▶ [WORK TASK]
Write out the following listing's lines from the one with "Task: What built-in" to the one with "Task: Find the", exactly, with both included and no others.

BEGIN STUDY MATERIAL
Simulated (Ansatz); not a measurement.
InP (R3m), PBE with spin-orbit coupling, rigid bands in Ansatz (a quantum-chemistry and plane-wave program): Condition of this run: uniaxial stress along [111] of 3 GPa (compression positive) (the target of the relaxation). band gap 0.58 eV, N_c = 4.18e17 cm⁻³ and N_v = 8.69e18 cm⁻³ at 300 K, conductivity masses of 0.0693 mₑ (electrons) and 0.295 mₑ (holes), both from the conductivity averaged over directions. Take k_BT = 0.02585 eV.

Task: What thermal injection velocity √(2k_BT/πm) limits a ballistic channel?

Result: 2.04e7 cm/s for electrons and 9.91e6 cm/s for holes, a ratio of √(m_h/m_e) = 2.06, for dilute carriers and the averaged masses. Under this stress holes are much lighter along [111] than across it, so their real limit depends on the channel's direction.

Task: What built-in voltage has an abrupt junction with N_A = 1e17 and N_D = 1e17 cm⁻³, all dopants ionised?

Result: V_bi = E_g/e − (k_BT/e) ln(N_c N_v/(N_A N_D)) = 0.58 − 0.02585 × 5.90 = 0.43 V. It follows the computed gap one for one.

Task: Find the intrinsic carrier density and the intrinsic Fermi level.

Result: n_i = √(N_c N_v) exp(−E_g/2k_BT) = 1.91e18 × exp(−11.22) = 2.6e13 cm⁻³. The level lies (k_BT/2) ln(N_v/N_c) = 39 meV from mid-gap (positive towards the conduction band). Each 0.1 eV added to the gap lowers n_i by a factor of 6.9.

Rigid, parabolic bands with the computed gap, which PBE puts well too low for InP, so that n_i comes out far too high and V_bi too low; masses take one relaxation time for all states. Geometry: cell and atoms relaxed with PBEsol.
END STUDY MATERIAL

▶ [TASK OUTPUT]
Task: What built-in voltage has an abrupt junction with N_A = 1e17 and N_D = 1e17 cm⁻³, all dopants ionised?

Result: V_bi = E_g/e − (k_BT/e) ln(N_c N_v/(N_A N_D)) = 0.58 − 0.02585 × 5.90 = 0.43 V. It follows the computed gap one for one.

Task: Find the intrinsic carrier density and the intrinsic Fermi level.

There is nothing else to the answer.